───
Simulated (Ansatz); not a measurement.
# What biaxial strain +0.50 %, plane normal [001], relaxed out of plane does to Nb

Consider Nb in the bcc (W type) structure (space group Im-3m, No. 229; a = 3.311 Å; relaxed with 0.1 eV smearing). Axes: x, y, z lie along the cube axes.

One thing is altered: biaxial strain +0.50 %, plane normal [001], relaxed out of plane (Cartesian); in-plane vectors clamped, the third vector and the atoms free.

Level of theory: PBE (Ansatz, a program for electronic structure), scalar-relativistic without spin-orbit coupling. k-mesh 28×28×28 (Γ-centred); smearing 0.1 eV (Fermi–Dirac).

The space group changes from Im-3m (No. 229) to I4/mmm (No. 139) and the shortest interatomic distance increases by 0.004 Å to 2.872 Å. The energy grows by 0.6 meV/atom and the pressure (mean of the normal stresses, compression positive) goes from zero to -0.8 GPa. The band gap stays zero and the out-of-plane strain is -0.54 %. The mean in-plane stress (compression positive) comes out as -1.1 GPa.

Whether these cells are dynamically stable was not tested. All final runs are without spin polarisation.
───

Of the lines above, extract only those from the line with "One thing is" to the line with "The space group", both included, exactly as written.

#### [Result]
One thing is altered: biaxial strain +0.50 %, plane normal [001], relaxed out of plane (Cartesian); in-plane vectors clamped, the third vector and the atoms free.

Level of theory: PBE (Ansatz, a program for electronic structure), scalar-relativistic without spin-orbit coupling. k-mesh 28×28×28 (Γ-centred); smearing 0.1 eV (Fermi–Dirac).

The space group changes from Im-3m (No. 229) to I4/mmm (No. 139) and the shortest interatomic distance increases by 0.004 Å to 2.872 Å. The energy grows by 0.6 meV/atom and the pressure (mean of the normal stresses, compression positive) goes from zero to -0.8 GPa. The band gap stays zero and the out-of-plane strain is -0.54 %. The mean in-plane stress (compression positive) comes out as -1.1 GPa.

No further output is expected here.